For the entries below, the expected answer is the line with "One calculation of HCl, two programs", the line with "VASP (GPa): -2.86.", and every line between them, exactly as written, and nothing more.

___ Source data ___

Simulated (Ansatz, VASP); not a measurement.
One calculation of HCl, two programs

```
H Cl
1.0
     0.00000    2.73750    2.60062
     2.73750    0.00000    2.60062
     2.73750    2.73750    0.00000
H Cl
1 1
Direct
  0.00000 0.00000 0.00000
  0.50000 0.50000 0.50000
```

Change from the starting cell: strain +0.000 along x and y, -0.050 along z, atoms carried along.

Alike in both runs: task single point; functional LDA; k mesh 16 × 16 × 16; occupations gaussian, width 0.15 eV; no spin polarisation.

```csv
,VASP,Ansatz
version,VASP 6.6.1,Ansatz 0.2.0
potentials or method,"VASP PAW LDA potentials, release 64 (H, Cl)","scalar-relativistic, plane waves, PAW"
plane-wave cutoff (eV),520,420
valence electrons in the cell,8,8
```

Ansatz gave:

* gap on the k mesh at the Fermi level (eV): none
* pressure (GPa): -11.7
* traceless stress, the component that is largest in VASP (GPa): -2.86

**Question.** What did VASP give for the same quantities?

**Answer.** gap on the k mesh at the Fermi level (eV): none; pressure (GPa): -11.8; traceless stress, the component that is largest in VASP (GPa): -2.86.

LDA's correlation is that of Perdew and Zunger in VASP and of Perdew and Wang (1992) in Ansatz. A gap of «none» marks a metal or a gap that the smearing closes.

___

* **Your solution**:
One calculation of HCl, two programs

```
H Cl
1.0
     0.00000    2.73750    2.60062
     2.73750    0.00000    2.60062
     2.73750    2.73750    0.00000
H Cl
1 1
Direct
  0.00000 0.00000 0.00000
  0.50000 0.50000 0.50000
```

Change from the starting cell: strain +0.000 along x and y, -0.050 along z, atoms carried along.

Alike in both runs: task single point; functional LDA; k mesh 16 × 16 × 16; occupations gaussian, width 0.15 eV; no spin polarisation.

```csv
,VASP,Ansatz
version,VASP 6.6.1,Ansatz 0.2.0
potentials or method,"VASP PAW LDA potentials, release 64 (H, Cl)","scalar-relativistic, plane waves, PAW"
plane-wave cutoff (eV),520,420
valence electrons in the cell,8,8
```

Ansatz gave:

* gap on the k mesh at the Fermi level (eV): none
* pressure (GPa): -11.7
* traceless stress, the component that is largest in VASP (GPa): -2.86

**Question.** What did VASP give for the same quantities?

**Answer.** gap on the k mesh at the Fermi level (eV): none; pressure (GPa): -11.8; traceless stress, the component that is largest in VASP (GPa): -2.86.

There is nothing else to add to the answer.